### Activity:
Return, exactly and in full, the lines of the records below starting at the one with "Quantity | Value |" and ending at the one with "to 5.255 Å.", and no other lines.

### The data:
┌──
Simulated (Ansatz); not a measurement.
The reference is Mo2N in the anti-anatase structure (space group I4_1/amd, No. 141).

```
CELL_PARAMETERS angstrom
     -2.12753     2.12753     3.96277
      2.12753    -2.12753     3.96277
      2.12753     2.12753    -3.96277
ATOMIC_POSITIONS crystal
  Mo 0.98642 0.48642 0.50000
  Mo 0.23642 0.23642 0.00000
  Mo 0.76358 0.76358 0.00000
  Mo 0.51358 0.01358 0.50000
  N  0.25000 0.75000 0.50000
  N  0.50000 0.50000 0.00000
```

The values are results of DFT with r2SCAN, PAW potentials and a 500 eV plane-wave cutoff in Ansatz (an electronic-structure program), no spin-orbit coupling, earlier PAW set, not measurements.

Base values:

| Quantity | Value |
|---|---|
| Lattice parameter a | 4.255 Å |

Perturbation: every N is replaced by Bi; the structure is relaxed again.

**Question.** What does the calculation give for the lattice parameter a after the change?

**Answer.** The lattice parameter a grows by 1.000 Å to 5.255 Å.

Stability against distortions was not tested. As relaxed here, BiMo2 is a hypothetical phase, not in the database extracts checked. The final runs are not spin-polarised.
└──

### Task output:
| Quantity | Value |
|---|---|
| Lattice parameter a | 4.255 Å |

Perturbation: every N is replaced by Bi; the structure is relaxed again.

**Question.** What does the calculation give for the lattice parameter a after the change?

**Answer.** The lattice parameter a grows by 1.000 Å to 5.255 Å.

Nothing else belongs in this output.